- [DATASET]:
--------------------------------------------------

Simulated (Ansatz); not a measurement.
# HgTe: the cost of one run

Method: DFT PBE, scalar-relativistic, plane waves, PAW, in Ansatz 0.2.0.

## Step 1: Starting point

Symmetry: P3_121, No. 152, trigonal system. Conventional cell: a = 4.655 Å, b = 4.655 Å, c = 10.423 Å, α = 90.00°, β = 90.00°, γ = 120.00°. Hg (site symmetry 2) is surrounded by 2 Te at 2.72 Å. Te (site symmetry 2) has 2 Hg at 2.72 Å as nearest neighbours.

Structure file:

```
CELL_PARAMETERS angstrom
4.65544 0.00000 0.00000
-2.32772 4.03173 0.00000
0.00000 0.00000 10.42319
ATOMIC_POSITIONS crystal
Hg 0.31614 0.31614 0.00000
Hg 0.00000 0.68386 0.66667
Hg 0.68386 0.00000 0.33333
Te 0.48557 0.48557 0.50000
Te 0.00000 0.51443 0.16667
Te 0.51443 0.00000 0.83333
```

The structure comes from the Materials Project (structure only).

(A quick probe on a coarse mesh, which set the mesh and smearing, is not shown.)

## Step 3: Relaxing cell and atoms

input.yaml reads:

--------------------------------------------------

- [EXERCISE]:
From the data above, output only the lines between the line containing "The structure comes" and the line containing "## Step 3: Relaxing cell and atoms", inclusive, exactly as written.

- [WRITTEN SOLUTION]:
The structure comes from the Materials Project (structure only).

(A quick probe on a coarse mesh, which set the mesh and smearing, is not shown.)

## Step 3: Relaxing cell and atoms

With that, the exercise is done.